#### ACTIVITY:
Nothing but the lines from the top of the following entries through the line with "## (1) The structure" should be printed, exactly as they are.

#### DATASET EXCERPTS:
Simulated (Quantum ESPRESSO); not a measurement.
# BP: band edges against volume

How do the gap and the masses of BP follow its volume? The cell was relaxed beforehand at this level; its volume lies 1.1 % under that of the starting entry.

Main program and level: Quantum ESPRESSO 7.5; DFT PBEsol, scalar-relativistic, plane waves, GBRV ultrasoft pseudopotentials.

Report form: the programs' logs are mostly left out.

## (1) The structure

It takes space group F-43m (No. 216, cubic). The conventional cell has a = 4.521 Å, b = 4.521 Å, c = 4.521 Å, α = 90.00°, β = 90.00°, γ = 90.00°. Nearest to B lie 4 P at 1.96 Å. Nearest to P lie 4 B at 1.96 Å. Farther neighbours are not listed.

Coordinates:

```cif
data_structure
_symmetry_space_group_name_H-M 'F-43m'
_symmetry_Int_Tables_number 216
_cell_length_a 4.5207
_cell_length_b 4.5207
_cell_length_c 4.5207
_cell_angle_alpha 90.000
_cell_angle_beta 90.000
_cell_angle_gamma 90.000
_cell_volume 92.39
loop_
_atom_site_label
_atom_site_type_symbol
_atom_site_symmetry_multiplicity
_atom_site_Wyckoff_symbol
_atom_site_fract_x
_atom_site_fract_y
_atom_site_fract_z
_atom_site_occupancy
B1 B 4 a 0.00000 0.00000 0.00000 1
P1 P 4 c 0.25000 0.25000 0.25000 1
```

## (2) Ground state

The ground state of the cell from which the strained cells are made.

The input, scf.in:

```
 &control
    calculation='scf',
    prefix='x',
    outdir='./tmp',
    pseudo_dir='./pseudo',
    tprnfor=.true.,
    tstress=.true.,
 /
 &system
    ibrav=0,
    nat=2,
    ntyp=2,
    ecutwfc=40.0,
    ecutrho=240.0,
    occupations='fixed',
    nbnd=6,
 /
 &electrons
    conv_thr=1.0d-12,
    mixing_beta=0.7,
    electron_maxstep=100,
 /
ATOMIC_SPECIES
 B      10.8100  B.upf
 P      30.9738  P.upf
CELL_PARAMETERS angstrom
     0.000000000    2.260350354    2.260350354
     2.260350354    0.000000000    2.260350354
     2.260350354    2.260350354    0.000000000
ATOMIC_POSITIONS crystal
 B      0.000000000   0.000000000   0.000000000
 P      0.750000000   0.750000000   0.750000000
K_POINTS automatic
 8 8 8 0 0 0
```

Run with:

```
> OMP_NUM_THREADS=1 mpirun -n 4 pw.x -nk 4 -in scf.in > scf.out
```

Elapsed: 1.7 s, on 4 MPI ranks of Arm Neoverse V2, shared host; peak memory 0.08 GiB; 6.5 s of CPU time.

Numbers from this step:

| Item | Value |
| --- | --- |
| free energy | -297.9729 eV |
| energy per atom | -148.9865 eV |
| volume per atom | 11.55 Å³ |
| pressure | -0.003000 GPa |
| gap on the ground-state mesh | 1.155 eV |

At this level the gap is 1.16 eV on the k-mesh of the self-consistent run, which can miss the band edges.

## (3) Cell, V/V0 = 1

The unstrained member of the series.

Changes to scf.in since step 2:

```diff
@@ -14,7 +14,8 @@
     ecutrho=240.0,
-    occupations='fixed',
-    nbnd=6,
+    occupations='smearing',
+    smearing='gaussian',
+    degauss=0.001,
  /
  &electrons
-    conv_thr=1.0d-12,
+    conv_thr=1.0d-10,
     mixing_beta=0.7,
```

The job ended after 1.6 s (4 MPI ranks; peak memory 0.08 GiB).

#### EXERCISE OUTPUT:
Simulated (Quantum ESPRESSO); not a measurement.
# BP: band edges against volume

How do the gap and the masses of BP follow its volume? The cell was relaxed beforehand at this level; its volume lies 1.1 % under that of the starting entry.

Main program and level: Quantum ESPRESSO 7.5; DFT PBEsol, scalar-relativistic, plane waves, GBRV ultrasoft pseudopotentials.

Report form: the programs' logs are mostly left out.

## (1) The structure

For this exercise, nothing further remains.